* Data under study
- - - - -

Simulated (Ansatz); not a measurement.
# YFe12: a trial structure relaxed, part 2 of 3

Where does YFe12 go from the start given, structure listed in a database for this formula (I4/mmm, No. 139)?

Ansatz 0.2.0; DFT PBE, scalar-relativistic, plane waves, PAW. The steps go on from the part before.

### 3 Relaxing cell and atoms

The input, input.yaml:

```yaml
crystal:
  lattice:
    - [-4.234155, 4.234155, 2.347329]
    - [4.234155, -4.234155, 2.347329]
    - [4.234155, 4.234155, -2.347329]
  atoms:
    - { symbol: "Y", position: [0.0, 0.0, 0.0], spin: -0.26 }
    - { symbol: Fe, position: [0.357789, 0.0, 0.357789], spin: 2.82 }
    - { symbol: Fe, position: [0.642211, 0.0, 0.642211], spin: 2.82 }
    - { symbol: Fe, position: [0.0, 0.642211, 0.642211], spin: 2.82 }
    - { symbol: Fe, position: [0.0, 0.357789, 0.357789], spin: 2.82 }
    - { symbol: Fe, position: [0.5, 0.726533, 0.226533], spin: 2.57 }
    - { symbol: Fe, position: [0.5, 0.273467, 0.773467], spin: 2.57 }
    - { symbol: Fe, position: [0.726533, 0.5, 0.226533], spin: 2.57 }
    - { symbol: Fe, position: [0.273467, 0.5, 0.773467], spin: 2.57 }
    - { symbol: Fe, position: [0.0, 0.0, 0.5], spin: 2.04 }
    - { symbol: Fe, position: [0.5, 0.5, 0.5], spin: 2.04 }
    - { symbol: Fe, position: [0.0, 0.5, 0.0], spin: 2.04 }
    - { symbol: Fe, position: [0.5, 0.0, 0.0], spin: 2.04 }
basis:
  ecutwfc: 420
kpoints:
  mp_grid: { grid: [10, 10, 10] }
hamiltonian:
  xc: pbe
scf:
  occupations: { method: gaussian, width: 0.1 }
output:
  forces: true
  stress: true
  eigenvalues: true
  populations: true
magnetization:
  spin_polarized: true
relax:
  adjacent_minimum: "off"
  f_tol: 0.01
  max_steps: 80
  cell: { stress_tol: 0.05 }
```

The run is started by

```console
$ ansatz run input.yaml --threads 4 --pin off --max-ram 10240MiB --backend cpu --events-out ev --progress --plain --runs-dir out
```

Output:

- - - - -

* Work instruction
Set down, exactly as written, each line of the data from its opening line through the one containing "Where does YFe12". Output nothing more.

* Task solution
Simulated (Ansatz); not a measurement.
# YFe12: a trial structure relaxed, part 2 of 3

Where does YFe12 go from the start given, structure listed in a database for this formula (I4/mmm, No. 139)?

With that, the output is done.